• [Exercise]
Return all of the data exactly as given.

• [Record excerpts]

######

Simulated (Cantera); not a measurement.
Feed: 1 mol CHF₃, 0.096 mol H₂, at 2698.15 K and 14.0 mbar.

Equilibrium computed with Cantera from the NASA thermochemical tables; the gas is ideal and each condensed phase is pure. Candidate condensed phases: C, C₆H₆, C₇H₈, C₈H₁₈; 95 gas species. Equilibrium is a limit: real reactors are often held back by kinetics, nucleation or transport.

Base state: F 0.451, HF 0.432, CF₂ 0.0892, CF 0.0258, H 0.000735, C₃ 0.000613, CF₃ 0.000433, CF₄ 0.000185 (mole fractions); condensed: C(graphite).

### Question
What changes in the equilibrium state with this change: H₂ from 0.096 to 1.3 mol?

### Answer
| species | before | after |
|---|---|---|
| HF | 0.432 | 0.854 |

######

• [Answer box]
Simulated (Cantera); not a measurement.
Feed: 1 mol CHF₃, 0.096 mol H₂, at 2698.15 K and 14.0 mbar.

Equilibrium computed with Cantera from the NASA thermochemical tables; the gas is ideal and each condensed phase is pure. Candidate condensed phases: C, C₆H₆, C₇H₈, C₈H₁₈; 95 gas species. Equilibrium is a limit: real reactors are often held back by kinetics, nucleation or transport.

Base state: F 0.451, HF 0.432, CF₂ 0.0892, CF 0.0258, H 0.000735, C₃ 0.000613, CF₃ 0.000433, CF₄ 0.000185 (mole fractions); condensed: C(graphite).

### Question
What changes in the equilibrium state with this change: H₂ from 0.096 to 1.3 mol?

### Answer
| species | before | after |
|---|---|---|
| HF | 0.432 | 0.854 |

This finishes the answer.